TASK ITEM: Start at the first line of the material below and retype each line through the one containing "Whether these cells", exactly.

■ ■ ■
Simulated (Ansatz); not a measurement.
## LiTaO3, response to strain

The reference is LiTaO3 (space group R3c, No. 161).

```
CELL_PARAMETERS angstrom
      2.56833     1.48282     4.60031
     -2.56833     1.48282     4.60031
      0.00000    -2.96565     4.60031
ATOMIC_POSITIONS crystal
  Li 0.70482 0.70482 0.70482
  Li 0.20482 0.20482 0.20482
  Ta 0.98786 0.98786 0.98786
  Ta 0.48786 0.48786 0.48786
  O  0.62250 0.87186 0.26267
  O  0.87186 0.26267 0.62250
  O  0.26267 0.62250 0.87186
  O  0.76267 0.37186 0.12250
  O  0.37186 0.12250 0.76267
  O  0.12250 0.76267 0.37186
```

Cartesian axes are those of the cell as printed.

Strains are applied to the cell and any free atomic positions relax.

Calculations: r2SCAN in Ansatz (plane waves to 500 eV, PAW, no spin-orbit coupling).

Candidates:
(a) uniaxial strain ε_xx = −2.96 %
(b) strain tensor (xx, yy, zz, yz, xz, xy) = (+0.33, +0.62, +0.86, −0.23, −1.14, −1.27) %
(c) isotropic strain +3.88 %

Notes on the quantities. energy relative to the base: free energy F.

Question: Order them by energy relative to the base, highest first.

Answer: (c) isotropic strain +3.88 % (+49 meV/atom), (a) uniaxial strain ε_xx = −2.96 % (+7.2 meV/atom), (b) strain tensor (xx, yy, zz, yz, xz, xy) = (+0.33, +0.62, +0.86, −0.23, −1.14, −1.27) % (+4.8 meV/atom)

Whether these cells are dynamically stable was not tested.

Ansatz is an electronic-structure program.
■ ■ ■

YOUR SOLUTION:
Simulated (Ansatz); not a measurement.
## LiTaO3, response to strain

The reference is LiTaO3 (space group R3c, No. 161).

```
CELL_PARAMETERS angstrom
      2.56833     1.48282     4.60031
     -2.56833     1.48282     4.60031
      0.00000    -2.96565     4.60031
ATOMIC_POSITIONS crystal
  Li 0.70482 0.70482 0.70482
  Li 0.20482 0.20482 0.20482
  Ta 0.98786 0.98786 0.98786
  Ta 0.48786 0.48786 0.48786
  O  0.62250 0.87186 0.26267
  O  0.87186 0.26267 0.62250
  O  0.26267 0.62250 0.87186
  O  0.76267 0.37186 0.12250
  O  0.37186 0.12250 0.76267
  O  0.12250 0.76267 0.37186
```

Cartesian axes are those of the cell as printed.

Strains are applied to the cell and any free atomic positions relax.

Calculations: r2SCAN in Ansatz (plane waves to 500 eV, PAW, no spin-orbit coupling).

Candidates:
(a) uniaxial strain ε_xx = −2.96 %
(b) strain tensor (xx, yy, zz, yz, xz, xy) = (+0.33, +0.62, +0.86, −0.23, −1.14, −1.27) %
(c) isotropic strain +3.88 %

Notes on the quantities. energy relative to the base: free energy F.

Question: Order them by energy relative to the base, highest first.

Answer: (c) isotropic strain +3.88 % (+49 meV/atom), (a) uniaxial strain ε_xx = −2.96 % (+7.2 meV/atom), (b) strain tensor (xx, yy, zz, yz, xz, xy) = (+0.33, +0.62, +0.86, −0.23, −1.14, −1.27) % (+4.8 meV/atom)

Whether these cells are dynamically stable was not tested.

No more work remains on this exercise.